### Work request
Print the data that follows exactly as it stands, from its first line through the line containing "in Ansatz, relaxation**", and stop there.

====
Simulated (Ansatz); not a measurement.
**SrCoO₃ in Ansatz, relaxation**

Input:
====

### Written solution
Simulated (Ansatz); not a measurement.
**SrCoO₃ in Ansatz, relaxation**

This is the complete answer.